Work task. Keeping every word the same, return the listing from its first line until the line holding "Nothing else is" has been returned as well.

Record set.
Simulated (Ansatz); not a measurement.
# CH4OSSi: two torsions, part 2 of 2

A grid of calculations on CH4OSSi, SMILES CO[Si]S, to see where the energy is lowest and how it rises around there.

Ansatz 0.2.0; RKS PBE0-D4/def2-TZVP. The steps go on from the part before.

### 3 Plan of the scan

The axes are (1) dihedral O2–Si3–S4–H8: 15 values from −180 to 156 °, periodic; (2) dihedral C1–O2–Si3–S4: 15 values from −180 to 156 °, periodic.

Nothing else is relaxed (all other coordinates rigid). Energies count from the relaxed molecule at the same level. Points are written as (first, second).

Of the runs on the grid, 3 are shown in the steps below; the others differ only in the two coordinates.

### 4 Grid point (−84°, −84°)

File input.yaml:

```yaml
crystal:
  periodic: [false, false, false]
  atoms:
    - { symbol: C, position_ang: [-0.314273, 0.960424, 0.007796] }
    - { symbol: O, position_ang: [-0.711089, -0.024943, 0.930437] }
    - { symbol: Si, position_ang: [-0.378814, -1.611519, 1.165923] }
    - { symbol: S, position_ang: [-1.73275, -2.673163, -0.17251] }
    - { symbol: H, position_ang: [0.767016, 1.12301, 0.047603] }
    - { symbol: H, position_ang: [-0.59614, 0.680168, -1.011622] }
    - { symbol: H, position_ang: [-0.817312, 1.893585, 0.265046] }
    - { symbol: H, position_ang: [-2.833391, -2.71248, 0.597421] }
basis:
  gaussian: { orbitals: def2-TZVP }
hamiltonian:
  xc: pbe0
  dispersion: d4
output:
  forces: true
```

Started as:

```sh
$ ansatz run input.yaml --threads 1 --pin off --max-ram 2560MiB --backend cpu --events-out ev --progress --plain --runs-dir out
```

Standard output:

Exercise response.
Simulated (Ansatz); not a measurement.
# CH4OSSi: two torsions, part 2 of 2

A grid of calculations on CH4OSSi, SMILES CO[Si]S, to see where the energy is lowest and how it rises around there.

Ansatz 0.2.0; RKS PBE0-D4/def2-TZVP. The steps go on from the part before.

### 3 Plan of the scan

The axes are (1) dihedral O2–Si3–S4–H8: 15 values from −180 to 156 °, periodic; (2) dihedral C1–O2–Si3–S4: 15 values from −180 to 156 °, periodic.

Nothing else is relaxed (all other coordinates rigid). Energies count from the relaxed molecule at the same level. Points are written as (first, second).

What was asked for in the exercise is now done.